Without any alteration, retype the records that appear below.

[Supplied entries]
========================================
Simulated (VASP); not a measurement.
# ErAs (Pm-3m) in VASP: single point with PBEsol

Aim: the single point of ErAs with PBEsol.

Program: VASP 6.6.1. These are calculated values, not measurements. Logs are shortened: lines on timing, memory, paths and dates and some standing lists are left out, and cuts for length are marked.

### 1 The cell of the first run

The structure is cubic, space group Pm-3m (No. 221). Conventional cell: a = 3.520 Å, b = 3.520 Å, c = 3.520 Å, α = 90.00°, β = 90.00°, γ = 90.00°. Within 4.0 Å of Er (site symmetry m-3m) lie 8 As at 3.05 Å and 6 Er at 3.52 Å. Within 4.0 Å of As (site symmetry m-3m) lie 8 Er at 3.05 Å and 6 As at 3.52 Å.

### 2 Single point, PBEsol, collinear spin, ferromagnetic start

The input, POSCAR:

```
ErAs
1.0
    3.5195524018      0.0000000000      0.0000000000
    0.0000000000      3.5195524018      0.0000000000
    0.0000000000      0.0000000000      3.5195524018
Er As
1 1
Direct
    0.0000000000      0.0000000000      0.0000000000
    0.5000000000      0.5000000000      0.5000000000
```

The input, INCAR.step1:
========================================

[Answer box]
Simulated (VASP); not a measurement.
# ErAs (Pm-3m) in VASP: single point with PBEsol

Aim: the single point of ErAs with PBEsol.

Program: VASP 6.6.1. These are calculated values, not measurements. Logs are shortened: lines on timing, memory, paths and dates and some standing lists are left out, and cuts for length are marked.

### 1 The cell of the first run

The structure is cubic, space group Pm-3m (No. 221). Conventional cell: a = 3.520 Å, b = 3.520 Å, c = 3.520 Å, α = 90.00°, β = 90.00°, γ = 90.00°. Within 4.0 Å of Er (site symmetry m-3m) lie 8 As at 3.05 Å and 6 Er at 3.52 Å. Within 4.0 Å of As (site symmetry m-3m) lie 8 Er at 3.05 Å and 6 As at 3.52 Å.

### 2 Single point, PBEsol, collinear spin, ferromagnetic start

The input, POSCAR:

```
ErAs
1.0
    3.5195524018      0.0000000000      0.0000000000
    0.0000000000      3.5195524018      0.0000000000
    0.0000000000      0.0000000000      3.5195524018
Er As
1 1
Direct
    0.0000000000      0.0000000000      0.0000000000
    0.5000000000      0.5000000000      0.5000000000
```

The input, INCAR.step1:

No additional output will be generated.